**WORK ITEM**
Start with the first line of the records below. Output each line exactly, ending with the one that contains "- Spin: not polarised".

====== SUPPLIED ENTRIES

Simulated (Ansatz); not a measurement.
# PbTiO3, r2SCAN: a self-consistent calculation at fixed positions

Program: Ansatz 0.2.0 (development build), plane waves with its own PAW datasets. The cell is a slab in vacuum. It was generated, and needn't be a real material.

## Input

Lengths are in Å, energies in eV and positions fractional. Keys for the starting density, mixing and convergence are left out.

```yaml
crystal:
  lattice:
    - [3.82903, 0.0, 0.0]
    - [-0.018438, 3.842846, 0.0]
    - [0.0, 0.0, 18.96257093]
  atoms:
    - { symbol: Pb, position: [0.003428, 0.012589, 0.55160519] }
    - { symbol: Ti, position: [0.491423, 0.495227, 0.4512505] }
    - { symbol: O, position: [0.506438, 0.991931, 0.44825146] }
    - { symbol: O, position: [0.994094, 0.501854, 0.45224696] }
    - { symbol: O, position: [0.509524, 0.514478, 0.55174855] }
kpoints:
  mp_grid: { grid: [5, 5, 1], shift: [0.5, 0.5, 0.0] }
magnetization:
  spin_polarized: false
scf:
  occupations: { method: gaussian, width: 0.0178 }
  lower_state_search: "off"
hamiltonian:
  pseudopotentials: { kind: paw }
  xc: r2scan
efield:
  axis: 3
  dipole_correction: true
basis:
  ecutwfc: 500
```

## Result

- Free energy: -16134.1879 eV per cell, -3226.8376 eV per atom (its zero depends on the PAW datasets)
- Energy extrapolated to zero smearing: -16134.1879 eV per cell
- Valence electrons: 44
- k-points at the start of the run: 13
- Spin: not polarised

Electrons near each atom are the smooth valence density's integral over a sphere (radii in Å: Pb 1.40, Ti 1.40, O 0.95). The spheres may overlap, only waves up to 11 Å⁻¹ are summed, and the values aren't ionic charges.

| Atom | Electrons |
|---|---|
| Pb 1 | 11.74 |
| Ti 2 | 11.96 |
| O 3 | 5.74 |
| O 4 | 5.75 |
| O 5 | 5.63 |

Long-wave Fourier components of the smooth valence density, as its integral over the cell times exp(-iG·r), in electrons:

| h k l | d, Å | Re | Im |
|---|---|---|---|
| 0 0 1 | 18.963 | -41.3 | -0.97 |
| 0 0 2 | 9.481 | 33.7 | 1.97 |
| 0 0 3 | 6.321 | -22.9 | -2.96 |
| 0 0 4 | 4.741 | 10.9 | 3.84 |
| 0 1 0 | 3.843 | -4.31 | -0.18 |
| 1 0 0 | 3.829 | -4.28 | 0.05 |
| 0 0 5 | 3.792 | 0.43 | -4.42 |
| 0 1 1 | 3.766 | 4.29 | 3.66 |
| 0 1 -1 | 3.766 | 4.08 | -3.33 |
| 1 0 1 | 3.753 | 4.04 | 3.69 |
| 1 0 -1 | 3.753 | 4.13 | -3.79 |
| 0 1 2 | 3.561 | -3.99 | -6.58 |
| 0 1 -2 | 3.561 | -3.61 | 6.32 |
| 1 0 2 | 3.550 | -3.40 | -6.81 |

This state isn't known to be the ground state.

============

**EXERCISE ANSWER**
Simulated (Ansatz); not a measurement.
# PbTiO3, r2SCAN: a self-consistent calculation at fixed positions

Program: Ansatz 0.2.0 (development build), plane waves with its own PAW datasets. The cell is a slab in vacuum. It was generated, and needn't be a real material.

## Input

Lengths are in Å, energies in eV and positions fractional. Keys for the starting density, mixing and convergence are left out.

```yaml
crystal:
  lattice:
    - [3.82903, 0.0, 0.0]
    - [-0.018438, 3.842846, 0.0]
    - [0.0, 0.0, 18.96257093]
  atoms:
    - { symbol: Pb, position: [0.003428, 0.012589, 0.55160519] }
    - { symbol: Ti, position: [0.491423, 0.495227, 0.4512505] }
    - { symbol: O, position: [0.506438, 0.991931, 0.44825146] }
    - { symbol: O, position: [0.994094, 0.501854, 0.45224696] }
    - { symbol: O, position: [0.509524, 0.514478, 0.55174855] }
kpoints:
  mp_grid: { grid: [5, 5, 1], shift: [0.5, 0.5, 0.0] }
magnetization:
  spin_polarized: false
scf:
  occupations: { method: gaussian, width: 0.0178 }
  lower_state_search: "off"
hamiltonian:
  pseudopotentials: { kind: paw }
  xc: r2scan
efield:
  axis: 3
  dipole_correction: true
basis:
  ecutwfc: 500
```

## Result

- Free energy: -16134.1879 eV per cell, -3226.8376 eV per atom (its zero depends on the PAW datasets)
- Energy extrapolated to zero smearing: -16134.1879 eV per cell
- Valence electrons: 44
- k-points at the start of the run: 13
- Spin: not polarised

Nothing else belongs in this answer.